| Entries supplied |
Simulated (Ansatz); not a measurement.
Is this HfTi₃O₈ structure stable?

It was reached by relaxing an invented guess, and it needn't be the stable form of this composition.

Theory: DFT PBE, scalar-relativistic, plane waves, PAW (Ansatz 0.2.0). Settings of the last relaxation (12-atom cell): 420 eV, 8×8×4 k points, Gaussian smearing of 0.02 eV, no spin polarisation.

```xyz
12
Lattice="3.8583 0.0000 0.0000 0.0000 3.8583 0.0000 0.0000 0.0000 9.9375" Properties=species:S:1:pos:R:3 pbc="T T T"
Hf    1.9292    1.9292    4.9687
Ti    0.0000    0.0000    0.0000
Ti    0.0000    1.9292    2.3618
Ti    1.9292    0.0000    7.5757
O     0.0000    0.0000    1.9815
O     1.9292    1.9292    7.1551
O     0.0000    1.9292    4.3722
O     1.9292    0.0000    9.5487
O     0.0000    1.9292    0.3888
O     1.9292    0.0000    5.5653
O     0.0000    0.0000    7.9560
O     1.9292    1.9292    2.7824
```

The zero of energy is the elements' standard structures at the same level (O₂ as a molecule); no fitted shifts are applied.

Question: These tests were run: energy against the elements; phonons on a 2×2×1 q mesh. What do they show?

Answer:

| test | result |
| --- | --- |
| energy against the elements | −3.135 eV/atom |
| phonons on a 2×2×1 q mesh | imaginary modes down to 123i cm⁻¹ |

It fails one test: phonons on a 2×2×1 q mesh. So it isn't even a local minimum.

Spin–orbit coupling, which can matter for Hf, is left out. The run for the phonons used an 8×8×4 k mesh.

| Work order |
Give back the listing exactly, please, from its first line to the line containing "It fails one", inclusive, and nothing past that line.

| Answer area |
Simulated (Ansatz); not a measurement.
Is this HfTi₃O₈ structure stable?

It was reached by relaxing an invented guess, and it needn't be the stable form of this composition.

Theory: DFT PBE, scalar-relativistic, plane waves, PAW (Ansatz 0.2.0). Settings of the last relaxation (12-atom cell): 420 eV, 8×8×4 k points, Gaussian smearing of 0.02 eV, no spin polarisation.

```xyz
12
Lattice="3.8583 0.0000 0.0000 0.0000 3.8583 0.0000 0.0000 0.0000 9.9375" Properties=species:S:1:pos:R:3 pbc="T T T"
Hf    1.9292    1.9292    4.9687
Ti    0.0000    0.0000    0.0000
Ti    0.0000    1.9292    2.3618
Ti    1.9292    0.0000    7.5757
O     0.0000    0.0000    1.9815
O     1.9292    1.9292    7.1551
O     0.0000    1.9292    4.3722
O     1.9292    0.0000    9.5487
O     0.0000    1.9292    0.3888
O     1.9292    0.0000    5.5653
O     0.0000    0.0000    7.9560
O     1.9292    1.9292    2.7824
```

The zero of energy is the elements' standard structures at the same level (O₂ as a molecule); no fitted shifts are applied.

Question: These tests were run: energy against the elements; phonons on a 2×2×1 q mesh. What do they show?

Answer:

| test | result |
| --- | --- |
| energy against the elements | −3.135 eV/atom |
| phonons on a 2×2×1 q mesh | imaginary modes down to 123i cm⁻¹ |

It fails one test: phonons on a 2×2×1 q mesh. So it isn't even a local minimum.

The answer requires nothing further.